- **ACTIVITY**:
Write the whole listing out again, word for word.

- **RECORDED INFORMATION**:
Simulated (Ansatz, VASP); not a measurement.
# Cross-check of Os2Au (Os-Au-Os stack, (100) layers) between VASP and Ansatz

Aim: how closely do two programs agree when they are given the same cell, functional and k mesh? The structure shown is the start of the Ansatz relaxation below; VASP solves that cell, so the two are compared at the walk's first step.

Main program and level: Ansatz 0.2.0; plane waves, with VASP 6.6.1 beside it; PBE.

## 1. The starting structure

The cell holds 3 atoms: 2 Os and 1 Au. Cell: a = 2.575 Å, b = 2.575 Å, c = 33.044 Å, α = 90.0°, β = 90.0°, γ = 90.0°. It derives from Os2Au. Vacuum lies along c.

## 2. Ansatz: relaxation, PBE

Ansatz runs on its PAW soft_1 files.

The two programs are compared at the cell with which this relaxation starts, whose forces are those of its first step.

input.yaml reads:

- **ANSWER SECTION**:
Simulated (Ansatz, VASP); not a measurement.
# Cross-check of Os2Au (Os-Au-Os stack, (100) layers) between VASP and Ansatz

Aim: how closely do two programs agree when they are given the same cell, functional and k mesh? The structure shown is the start of the Ansatz relaxation below; VASP solves that cell, so the two are compared at the walk's first step.

Main program and level: Ansatz 0.2.0; plane waves, with VASP 6.6.1 beside it; PBE.

## 1. The starting structure

The cell holds 3 atoms: 2 Os and 1 Au. Cell: a = 2.575 Å, b = 2.575 Å, c = 33.044 Å, α = 90.0°, β = 90.0°, γ = 90.0°. It derives from Os2Au. Vacuum lies along c.

## 2. Ansatz: relaxation, PBE

Ansatz runs on its PAW soft_1 files.

The two programs are compared at the cell with which this relaxation starts, whose forces are those of its first step.

input.yaml reads:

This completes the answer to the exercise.